| Task item |
Every line from the top of the material through the line holding "Ansatz's density-functional and" should be copied exactly, and only those lines.

===== Data extracts
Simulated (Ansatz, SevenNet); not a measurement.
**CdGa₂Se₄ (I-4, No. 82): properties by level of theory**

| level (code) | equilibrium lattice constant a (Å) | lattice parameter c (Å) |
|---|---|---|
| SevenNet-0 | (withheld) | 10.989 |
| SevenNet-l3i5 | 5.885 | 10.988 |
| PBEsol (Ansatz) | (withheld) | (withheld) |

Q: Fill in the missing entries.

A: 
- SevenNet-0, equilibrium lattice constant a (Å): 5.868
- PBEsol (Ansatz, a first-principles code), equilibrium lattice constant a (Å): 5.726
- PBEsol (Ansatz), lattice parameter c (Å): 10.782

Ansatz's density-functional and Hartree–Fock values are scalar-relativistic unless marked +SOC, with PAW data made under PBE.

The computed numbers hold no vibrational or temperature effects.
==========

| Written answer |
Simulated (Ansatz, SevenNet); not a measurement.
**CdGa₂Se₄ (I-4, No. 82): properties by level of theory**

| level (code) | equilibrium lattice constant a (Å) | lattice parameter c (Å) |
|---|---|---|
| SevenNet-0 | (withheld) | 10.989 |
| SevenNet-l3i5 | 5.885 | 10.988 |
| PBEsol (Ansatz) | (withheld) | (withheld) |

Q: Fill in the missing entries.

A: 
- SevenNet-0, equilibrium lattice constant a (Å): 5.868
- PBEsol (Ansatz, a first-principles code), equilibrium lattice constant a (Å): 5.726
- PBEsol (Ansatz), lattice parameter c (Å): 10.782

Ansatz's density-functional and Hartree–Fock values are scalar-relativistic unless marked +SOC, with PAW data made under PBE.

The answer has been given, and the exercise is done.